→ EXERCISE
The reply should return the data in full, exactly as written.

○ ○ ○
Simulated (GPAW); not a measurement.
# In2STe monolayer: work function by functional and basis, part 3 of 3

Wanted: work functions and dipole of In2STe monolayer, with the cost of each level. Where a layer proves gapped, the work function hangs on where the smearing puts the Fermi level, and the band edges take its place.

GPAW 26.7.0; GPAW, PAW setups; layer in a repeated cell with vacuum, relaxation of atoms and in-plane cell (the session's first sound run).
○ ○ ○

→ EXPECTED ANSWER
Simulated (GPAW); not a measurement.
# In2STe monolayer: work function by functional and basis, part 3 of 3

Wanted: work functions and dipole of In2STe monolayer, with the cost of each level. Where a layer proves gapped, the work function hangs on where the smearing puts the Fermi level, and the band edges take its place.

GPAW 26.7.0; GPAW, PAW setups; layer in a repeated cell with vacuum, relaxation of atoms and in-plane cell (the session's first sound run).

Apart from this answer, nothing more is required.